### Exercise
Starting at the top of the entries below, set down each line exactly as written, and stop after the line containing "This cell differs".

==== Information given ====

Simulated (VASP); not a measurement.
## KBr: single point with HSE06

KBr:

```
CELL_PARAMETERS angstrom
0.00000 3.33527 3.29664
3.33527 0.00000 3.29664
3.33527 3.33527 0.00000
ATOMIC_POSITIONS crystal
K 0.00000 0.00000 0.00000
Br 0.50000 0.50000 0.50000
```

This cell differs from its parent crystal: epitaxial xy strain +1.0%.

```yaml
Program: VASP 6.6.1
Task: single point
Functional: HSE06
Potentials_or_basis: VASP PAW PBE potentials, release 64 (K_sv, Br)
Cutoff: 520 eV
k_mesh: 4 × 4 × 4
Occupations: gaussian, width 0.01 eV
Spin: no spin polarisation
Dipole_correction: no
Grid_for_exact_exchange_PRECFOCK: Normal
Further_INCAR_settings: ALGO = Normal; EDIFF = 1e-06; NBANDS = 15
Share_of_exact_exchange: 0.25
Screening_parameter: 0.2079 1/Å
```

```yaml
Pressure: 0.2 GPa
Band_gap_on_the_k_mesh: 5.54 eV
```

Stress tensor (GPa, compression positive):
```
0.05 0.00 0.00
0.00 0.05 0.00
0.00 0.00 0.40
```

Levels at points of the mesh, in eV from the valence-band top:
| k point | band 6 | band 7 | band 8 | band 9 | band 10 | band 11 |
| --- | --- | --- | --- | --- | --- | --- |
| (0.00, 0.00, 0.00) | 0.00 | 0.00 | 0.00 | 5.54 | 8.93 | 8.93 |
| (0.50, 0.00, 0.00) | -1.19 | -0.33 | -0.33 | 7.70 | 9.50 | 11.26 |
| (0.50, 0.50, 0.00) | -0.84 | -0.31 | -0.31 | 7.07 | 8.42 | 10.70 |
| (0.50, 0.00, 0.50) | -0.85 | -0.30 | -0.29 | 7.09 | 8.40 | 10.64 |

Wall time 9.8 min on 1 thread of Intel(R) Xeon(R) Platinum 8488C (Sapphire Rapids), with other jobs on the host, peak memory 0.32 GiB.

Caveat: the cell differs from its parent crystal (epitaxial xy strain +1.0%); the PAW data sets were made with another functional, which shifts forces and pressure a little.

====

### Your response
Simulated (VASP); not a measurement.
## KBr: single point with HSE06

KBr:

```
CELL_PARAMETERS angstrom
0.00000 3.33527 3.29664
3.33527 0.00000 3.29664
3.33527 3.33527 0.00000
ATOMIC_POSITIONS crystal
K 0.00000 0.00000 0.00000
Br 0.50000 0.50000 0.50000
```

This cell differs from its parent crystal: epitaxial xy strain +1.0%.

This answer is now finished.